• [WORK INSTRUCTION] The expected result is every entry, retyped character for character.

DATASET CONTENT Start Marker

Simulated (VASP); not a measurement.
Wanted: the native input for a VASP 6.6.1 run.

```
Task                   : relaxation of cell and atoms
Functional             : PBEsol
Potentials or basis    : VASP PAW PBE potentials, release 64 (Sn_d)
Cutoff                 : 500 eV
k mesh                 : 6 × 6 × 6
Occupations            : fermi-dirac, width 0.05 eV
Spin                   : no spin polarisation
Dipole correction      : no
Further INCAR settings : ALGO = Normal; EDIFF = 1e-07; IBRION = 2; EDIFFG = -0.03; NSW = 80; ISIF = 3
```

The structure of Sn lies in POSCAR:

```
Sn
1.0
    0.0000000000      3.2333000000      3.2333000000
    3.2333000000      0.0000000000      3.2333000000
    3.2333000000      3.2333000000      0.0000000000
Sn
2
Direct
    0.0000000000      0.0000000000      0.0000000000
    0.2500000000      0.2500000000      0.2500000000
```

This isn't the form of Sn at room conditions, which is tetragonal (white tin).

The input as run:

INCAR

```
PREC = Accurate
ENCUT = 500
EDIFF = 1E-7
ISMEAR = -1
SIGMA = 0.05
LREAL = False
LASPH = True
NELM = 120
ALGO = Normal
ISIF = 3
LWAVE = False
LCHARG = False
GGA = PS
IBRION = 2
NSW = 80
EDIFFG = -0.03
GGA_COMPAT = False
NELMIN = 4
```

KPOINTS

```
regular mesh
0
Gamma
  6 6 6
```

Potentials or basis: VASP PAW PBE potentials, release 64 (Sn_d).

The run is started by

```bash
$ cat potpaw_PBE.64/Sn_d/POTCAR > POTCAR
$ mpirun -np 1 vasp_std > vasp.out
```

DATASET CONTENT End Marker

• [EXERCISE OUTPUT]
Simulated (VASP); not a measurement.
Wanted: the native input for a VASP 6.6.1 run.

```
Task                   : relaxation of cell and atoms
Functional             : PBEsol
Potentials or basis    : VASP PAW PBE potentials, release 64 (Sn_d)
Cutoff                 : 500 eV
k mesh                 : 6 × 6 × 6
Occupations            : fermi-dirac, width 0.05 eV
Spin                   : no spin polarisation
Dipole correction      : no
Further INCAR settings : ALGO = Normal; EDIFF = 1e-07; IBRION = 2; EDIFFG = -0.03; NSW = 80; ISIF = 3
```

The structure of Sn lies in POSCAR:

```
Sn
1.0
    0.0000000000      3.2333000000      3.2333000000
    3.2333000000      0.0000000000      3.2333000000
    3.2333000000      3.2333000000      0.0000000000
Sn
2
Direct
    0.0000000000      0.0000000000      0.0000000000
    0.2500000000      0.2500000000      0.2500000000
```

This isn't the form of Sn at room conditions, which is tetragonal (white tin).

The input as run:

INCAR

```
PREC = Accurate
ENCUT = 500
EDIFF = 1E-7
ISMEAR = -1
SIGMA = 0.05
LREAL = False
LASPH = True
NELM = 120
ALGO = Normal
ISIF = 3
LWAVE = False
LCHARG = False
GGA = PS
IBRION = 2
NSW = 80
EDIFFG = -0.03
GGA_COMPAT = False
NELMIN = 4
```

KPOINTS

```
regular mesh
0
Gamma
  6 6 6
```

Potentials or basis: VASP PAW PBE potentials, release 64 (Sn_d).

The run is started by

```bash
$ cat potpaw_PBE.64/Sn_d/POTCAR > POTCAR
$ mpirun -np 1 vasp_std > vasp.out
```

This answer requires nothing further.